## WORK TASK
Copy all of the material below, line for line.

## SOURCE DATA
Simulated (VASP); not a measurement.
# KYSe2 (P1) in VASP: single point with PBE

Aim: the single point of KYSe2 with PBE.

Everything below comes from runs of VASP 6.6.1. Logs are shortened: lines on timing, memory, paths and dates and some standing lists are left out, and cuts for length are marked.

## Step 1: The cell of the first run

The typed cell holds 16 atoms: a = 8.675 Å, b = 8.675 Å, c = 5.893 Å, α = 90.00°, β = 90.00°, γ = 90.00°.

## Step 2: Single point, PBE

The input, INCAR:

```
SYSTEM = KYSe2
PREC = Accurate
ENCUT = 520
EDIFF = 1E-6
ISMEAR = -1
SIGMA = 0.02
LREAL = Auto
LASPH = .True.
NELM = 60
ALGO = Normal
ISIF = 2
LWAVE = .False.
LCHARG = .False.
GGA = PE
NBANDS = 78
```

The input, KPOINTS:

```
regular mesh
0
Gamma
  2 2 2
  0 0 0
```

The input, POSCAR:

## WRITTEN SOLUTION
Simulated (VASP); not a measurement.
# KYSe2 (P1) in VASP: single point with PBE

Aim: the single point of KYSe2 with PBE.

Everything below comes from runs of VASP 6.6.1. Logs are shortened: lines on timing, memory, paths and dates and some standing lists are left out, and cuts for length are marked.

## Step 1: The cell of the first run

The typed cell holds 16 atoms: a = 8.675 Å, b = 8.675 Å, c = 5.893 Å, α = 90.00°, β = 90.00°, γ = 90.00°.

## Step 2: Single point, PBE

The input, INCAR:

```
SYSTEM = KYSe2
PREC = Accurate
ENCUT = 520
EDIFF = 1E-6
ISMEAR = -1
SIGMA = 0.02
LREAL = Auto
LASPH = .True.
NELM = 60
ALGO = Normal
ISIF = 2
LWAVE = .False.
LCHARG = .False.
GGA = PE
NBANDS = 78
```

The input, KPOINTS:

```
regular mesh
0
Gamma
  2 2 2
  0 0 0
```

The input, POSCAR:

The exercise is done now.